[Work order]
Give the data again exactly, from its opening line through the line in which "The geometry is" appears.

[Dataset records]
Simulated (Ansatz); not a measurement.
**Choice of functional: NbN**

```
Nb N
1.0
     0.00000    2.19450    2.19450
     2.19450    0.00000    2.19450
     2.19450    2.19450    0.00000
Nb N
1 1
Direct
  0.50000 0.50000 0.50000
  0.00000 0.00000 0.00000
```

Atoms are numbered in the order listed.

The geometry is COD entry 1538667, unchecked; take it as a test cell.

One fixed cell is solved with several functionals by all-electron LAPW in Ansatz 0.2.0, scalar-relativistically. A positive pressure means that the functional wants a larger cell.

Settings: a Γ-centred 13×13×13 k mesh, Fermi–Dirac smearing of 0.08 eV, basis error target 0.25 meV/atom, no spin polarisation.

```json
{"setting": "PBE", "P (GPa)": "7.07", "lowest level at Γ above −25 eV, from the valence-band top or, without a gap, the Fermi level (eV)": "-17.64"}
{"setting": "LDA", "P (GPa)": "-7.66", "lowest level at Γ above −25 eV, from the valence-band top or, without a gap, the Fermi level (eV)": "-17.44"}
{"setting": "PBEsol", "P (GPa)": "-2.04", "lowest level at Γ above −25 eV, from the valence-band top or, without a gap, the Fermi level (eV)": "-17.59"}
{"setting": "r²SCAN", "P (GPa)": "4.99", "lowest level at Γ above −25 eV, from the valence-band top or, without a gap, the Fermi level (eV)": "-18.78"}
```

[Exercise answer]
Simulated (Ansatz); not a measurement.
**Choice of functional: NbN**

```
Nb N
1.0
     0.00000    2.19450    2.19450
     2.19450    0.00000    2.19450
     2.19450    2.19450    0.00000
Nb N
1 1
Direct
  0.50000 0.50000 0.50000
  0.00000 0.00000 0.00000
```

Atoms are numbered in the order listed.

The geometry is COD entry 1538667, unchecked; take it as a test cell.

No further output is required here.